===============

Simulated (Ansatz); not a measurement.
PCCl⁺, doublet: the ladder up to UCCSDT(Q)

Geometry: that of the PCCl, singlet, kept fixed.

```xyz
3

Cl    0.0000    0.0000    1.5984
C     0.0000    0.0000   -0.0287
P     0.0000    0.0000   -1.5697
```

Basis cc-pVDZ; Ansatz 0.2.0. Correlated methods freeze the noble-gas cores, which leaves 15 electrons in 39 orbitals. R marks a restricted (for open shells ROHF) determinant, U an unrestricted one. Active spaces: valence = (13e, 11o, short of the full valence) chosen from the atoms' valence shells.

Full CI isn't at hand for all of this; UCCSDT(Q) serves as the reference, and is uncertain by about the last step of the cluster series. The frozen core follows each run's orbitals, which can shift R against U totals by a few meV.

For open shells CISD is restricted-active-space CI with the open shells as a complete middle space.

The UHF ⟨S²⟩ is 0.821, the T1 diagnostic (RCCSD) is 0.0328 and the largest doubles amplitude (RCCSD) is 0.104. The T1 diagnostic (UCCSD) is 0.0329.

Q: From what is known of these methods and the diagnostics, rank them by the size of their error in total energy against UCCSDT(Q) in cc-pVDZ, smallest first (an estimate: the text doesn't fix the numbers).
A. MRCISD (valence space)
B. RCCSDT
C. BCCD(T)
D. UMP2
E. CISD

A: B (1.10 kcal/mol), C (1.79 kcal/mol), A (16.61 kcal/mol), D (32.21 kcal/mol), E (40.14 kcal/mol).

===============

Work task: Please copy out the records exactly as they appear.

Answer space:
Simulated (Ansatz); not a measurement.
PCCl⁺, doublet: the ladder up to UCCSDT(Q)

Geometry: that of the PCCl, singlet, kept fixed.

```xyz
3

Cl    0.0000    0.0000    1.5984
C     0.0000    0.0000   -0.0287
P     0.0000    0.0000   -1.5697
```

Basis cc-pVDZ; Ansatz 0.2.0. Correlated methods freeze the noble-gas cores, which leaves 15 electrons in 39 orbitals. R marks a restricted (for open shells ROHF) determinant, U an unrestricted one. Active spaces: valence = (13e, 11o, short of the full valence) chosen from the atoms' valence shells.

Full CI isn't at hand for all of this; UCCSDT(Q) serves as the reference, and is uncertain by about the last step of the cluster series. The frozen core follows each run's orbitals, which can shift R against U totals by a few meV.

For open shells CISD is restricted-active-space CI with the open shells as a complete middle space.

The UHF ⟨S²⟩ is 0.821, the T1 diagnostic (RCCSD) is 0.0328 and the largest doubles amplitude (RCCSD) is 0.104. The T1 diagnostic (UCCSD) is 0.0329.

Q: From what is known of these methods and the diagnostics, rank them by the size of their error in total energy against UCCSDT(Q) in cc-pVDZ, smallest first (an estimate: the text doesn't fix the numbers).
A. MRCISD (valence space)
B. RCCSDT
C. BCCD(T)
D. UMP2
E. CISD

A: B (1.10 kcal/mol), C (1.79 kcal/mol), A (16.61 kcal/mol), D (32.21 kcal/mol), E (40.14 kcal/mol).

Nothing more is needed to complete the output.